- EXERCISE
Give back an exact copy of the lines in the records below, from the line that has "Task: Predict the" through the line that has "- Pressure (mean", and nothing besides.

-*-
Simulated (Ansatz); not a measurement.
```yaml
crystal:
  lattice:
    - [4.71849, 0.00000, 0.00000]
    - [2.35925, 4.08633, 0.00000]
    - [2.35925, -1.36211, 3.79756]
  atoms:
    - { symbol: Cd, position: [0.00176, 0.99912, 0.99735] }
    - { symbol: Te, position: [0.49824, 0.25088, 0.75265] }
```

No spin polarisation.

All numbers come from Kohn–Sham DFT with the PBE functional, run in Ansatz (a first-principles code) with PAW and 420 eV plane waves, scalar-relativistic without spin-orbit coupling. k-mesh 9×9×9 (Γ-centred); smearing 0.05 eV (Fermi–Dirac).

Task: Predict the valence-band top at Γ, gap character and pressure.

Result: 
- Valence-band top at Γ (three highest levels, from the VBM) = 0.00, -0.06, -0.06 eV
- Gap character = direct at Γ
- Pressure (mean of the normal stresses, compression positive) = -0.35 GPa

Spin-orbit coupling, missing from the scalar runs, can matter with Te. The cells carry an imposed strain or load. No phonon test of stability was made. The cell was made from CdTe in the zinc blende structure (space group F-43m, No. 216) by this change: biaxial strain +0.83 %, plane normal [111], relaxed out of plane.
-*-

- WRITTEN SOLUTION
Task: Predict the valence-band top at Γ, gap character and pressure.

Result: 
- Valence-band top at Γ (three highest levels, from the VBM) = 0.00, -0.06, -0.06 eV
- Gap character = direct at Γ
- Pressure (mean of the normal stresses, compression positive) = -0.35 GPa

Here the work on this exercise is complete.